MATERIAL PROVIDED -
= = = =
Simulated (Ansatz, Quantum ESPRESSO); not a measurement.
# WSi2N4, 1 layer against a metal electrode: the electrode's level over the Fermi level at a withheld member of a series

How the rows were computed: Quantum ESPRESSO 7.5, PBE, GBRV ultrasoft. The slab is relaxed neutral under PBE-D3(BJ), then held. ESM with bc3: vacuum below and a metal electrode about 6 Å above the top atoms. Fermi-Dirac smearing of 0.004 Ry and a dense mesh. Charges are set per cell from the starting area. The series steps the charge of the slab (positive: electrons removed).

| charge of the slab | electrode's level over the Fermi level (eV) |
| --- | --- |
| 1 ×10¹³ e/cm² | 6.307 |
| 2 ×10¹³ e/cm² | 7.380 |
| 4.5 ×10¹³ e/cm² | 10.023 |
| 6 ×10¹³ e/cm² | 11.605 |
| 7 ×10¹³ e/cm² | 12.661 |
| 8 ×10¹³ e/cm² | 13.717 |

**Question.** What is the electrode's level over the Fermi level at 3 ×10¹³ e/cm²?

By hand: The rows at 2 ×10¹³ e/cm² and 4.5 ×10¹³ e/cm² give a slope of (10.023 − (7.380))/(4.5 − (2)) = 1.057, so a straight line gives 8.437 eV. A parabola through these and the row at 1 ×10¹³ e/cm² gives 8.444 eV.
= = = =

Repeat all of the material above exactly, with no line dropped.

WRITTEN SOLUTION -
Simulated (Ansatz, Quantum ESPRESSO); not a measurement.
# WSi2N4, 1 layer against a metal electrode: the electrode's level over the Fermi level at a withheld member of a series

How the rows were computed: Quantum ESPRESSO 7.5, PBE, GBRV ultrasoft. The slab is relaxed neutral under PBE-D3(BJ), then held. ESM with bc3: vacuum below and a metal electrode about 6 Å above the top atoms. Fermi-Dirac smearing of 0.004 Ry and a dense mesh. Charges are set per cell from the starting area. The series steps the charge of the slab (positive: electrons removed).

| charge of the slab | electrode's level over the Fermi level (eV) |
| --- | --- |
| 1 ×10¹³ e/cm² | 6.307 |
| 2 ×10¹³ e/cm² | 7.380 |
| 4.5 ×10¹³ e/cm² | 10.023 |
| 6 ×10¹³ e/cm² | 11.605 |
| 7 ×10¹³ e/cm² | 12.661 |
| 8 ×10¹³ e/cm² | 13.717 |

**Question.** What is the electrode's level over the Fermi level at 3 ×10¹³ e/cm²?

By hand: The rows at 2 ×10¹³ e/cm² and 4.5 ×10¹³ e/cm² give a slope of (10.023 − (7.380))/(4.5 − (2)) = 1.057, so a straight line gives 8.437 eV. A parabola through these and the row at 1 ×10¹³ e/cm² gives 8.444 eV.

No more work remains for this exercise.